> [REQUIREMENT]: Transcribe everything in the records, dropping and changing nothing.

Start of DATA SUPPLIED

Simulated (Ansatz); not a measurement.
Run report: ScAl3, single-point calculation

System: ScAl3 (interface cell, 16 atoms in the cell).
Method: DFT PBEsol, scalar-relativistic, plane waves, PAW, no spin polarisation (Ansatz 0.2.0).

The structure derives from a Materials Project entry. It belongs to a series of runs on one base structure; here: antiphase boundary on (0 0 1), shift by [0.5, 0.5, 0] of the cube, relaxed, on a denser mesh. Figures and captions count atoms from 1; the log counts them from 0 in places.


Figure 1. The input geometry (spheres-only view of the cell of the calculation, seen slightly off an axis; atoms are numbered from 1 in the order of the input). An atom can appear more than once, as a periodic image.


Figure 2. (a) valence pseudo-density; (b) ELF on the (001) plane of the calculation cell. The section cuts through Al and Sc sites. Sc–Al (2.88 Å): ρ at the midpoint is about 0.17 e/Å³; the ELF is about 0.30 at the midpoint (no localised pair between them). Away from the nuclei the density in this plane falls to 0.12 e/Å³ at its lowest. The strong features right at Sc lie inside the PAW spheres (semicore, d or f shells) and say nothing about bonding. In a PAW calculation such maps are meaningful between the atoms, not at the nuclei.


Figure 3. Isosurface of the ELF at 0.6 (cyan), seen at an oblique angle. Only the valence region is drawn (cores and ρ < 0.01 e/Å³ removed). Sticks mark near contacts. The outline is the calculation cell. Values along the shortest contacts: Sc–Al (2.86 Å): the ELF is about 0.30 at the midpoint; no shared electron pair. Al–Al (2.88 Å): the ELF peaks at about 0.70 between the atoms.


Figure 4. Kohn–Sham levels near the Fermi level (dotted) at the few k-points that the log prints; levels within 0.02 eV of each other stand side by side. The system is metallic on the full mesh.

End of DATA SUPPLIED

> [EXERCISE RESULT]:
Simulated (Ansatz); not a measurement.
Run report: ScAl3, single-point calculation

System: ScAl3 (interface cell, 16 atoms in the cell).
Method: DFT PBEsol, scalar-relativistic, plane waves, PAW, no spin polarisation (Ansatz 0.2.0).

The structure derives from a Materials Project entry. It belongs to a series of runs on one base structure; here: antiphase boundary on (0 0 1), shift by [0.5, 0.5, 0] of the cube, relaxed, on a denser mesh. Figures and captions count atoms from 1; the log counts them from 0 in places.


Figure 1. The input geometry (spheres-only view of the cell of the calculation, seen slightly off an axis; atoms are numbered from 1 in the order of the input). An atom can appear more than once, as a periodic image.


Figure 2. (a) valence pseudo-density; (b) ELF on the (001) plane of the calculation cell. The section cuts through Al and Sc sites. Sc–Al (2.88 Å): ρ at the midpoint is about 0.17 e/Å³; the ELF is about 0.30 at the midpoint (no localised pair between them). Away from the nuclei the density in this plane falls to 0.12 e/Å³ at its lowest. The strong features right at Sc lie inside the PAW spheres (semicore, d or f shells) and say nothing about bonding. In a PAW calculation such maps are meaningful between the atoms, not at the nuclei.


Figure 3. Isosurface of the ELF at 0.6 (cyan), seen at an oblique angle. Only the valence region is drawn (cores and ρ < 0.01 e/Å³ removed). Sticks mark near contacts. The outline is the calculation cell. Values along the shortest contacts: Sc–Al (2.86 Å): the ELF is about 0.30 at the midpoint; no shared electron pair. Al–Al (2.88 Å): the ELF peaks at about 0.70 between the atoms.


Figure 4. Kohn–Sham levels near the Fermi level (dotted) at the few k-points that the log prints; levels within 0.02 eV of each other stand side by side. The system is metallic on the full mesh.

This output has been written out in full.